Exactly reproduce the data from its first line through the line with "- k mesh: 1 × 1 × 1, shifted", leaving out every line after it.

> **INFORMATION SUPPLIED**

· · ·

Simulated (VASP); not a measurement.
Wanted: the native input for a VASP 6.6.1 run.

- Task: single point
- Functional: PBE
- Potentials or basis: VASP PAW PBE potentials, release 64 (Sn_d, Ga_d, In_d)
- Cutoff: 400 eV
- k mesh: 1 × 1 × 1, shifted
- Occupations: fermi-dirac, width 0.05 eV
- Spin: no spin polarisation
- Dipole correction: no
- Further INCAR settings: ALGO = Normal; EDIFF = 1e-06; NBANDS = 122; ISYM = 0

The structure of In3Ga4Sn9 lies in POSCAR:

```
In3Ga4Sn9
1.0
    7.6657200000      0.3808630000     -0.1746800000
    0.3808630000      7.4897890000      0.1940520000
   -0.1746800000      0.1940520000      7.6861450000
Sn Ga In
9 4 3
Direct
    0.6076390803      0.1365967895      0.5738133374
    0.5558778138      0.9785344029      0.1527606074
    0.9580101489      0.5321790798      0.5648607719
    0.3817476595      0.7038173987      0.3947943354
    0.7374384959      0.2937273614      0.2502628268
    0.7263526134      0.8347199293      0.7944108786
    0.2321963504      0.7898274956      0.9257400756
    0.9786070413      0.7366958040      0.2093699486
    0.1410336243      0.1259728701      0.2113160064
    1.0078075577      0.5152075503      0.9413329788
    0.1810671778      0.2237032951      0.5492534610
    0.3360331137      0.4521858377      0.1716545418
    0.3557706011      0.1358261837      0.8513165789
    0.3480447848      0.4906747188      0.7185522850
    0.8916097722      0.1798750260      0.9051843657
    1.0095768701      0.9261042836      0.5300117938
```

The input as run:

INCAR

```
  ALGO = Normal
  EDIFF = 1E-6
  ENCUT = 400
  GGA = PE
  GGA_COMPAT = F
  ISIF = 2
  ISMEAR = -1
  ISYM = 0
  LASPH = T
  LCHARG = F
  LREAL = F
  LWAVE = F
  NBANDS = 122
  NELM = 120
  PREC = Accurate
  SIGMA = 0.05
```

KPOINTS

· · ·

> **WRITTEN SOLUTION**
Simulated (VASP); not a measurement.
Wanted: the native input for a VASP 6.6.1 run.

- Task: single point
- Functional: PBE
- Potentials or basis: VASP PAW PBE potentials, release 64 (Sn_d, Ga_d, In_d)
- Cutoff: 400 eV
- k mesh: 1 × 1 × 1, shifted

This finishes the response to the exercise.